*Activity:* Set down every entry once more, character for character.

*Information supplied:*
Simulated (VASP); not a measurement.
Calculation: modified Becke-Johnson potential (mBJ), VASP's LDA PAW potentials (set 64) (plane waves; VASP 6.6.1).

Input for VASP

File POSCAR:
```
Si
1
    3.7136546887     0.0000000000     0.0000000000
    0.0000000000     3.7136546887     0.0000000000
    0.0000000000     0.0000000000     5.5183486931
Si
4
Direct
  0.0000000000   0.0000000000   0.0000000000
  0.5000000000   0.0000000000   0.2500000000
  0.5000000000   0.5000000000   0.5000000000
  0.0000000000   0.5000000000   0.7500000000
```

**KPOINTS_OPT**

*Exercise answer:*
Simulated (VASP); not a measurement.
Calculation: modified Becke-Johnson potential (mBJ), VASP's LDA PAW potentials (set 64) (plane waves; VASP 6.6.1).

Input for VASP

File POSCAR:
```
Si
1
    3.7136546887     0.0000000000     0.0000000000
    0.0000000000     3.7136546887     0.0000000000
    0.0000000000     0.0000000000     5.5183486931
Si
4
Direct
  0.0000000000   0.0000000000   0.0000000000
  0.5000000000   0.0000000000   0.2500000000
  0.5000000000   0.5000000000   0.5000000000
  0.0000000000   0.5000000000   0.7500000000
```

**KPOINTS_OPT**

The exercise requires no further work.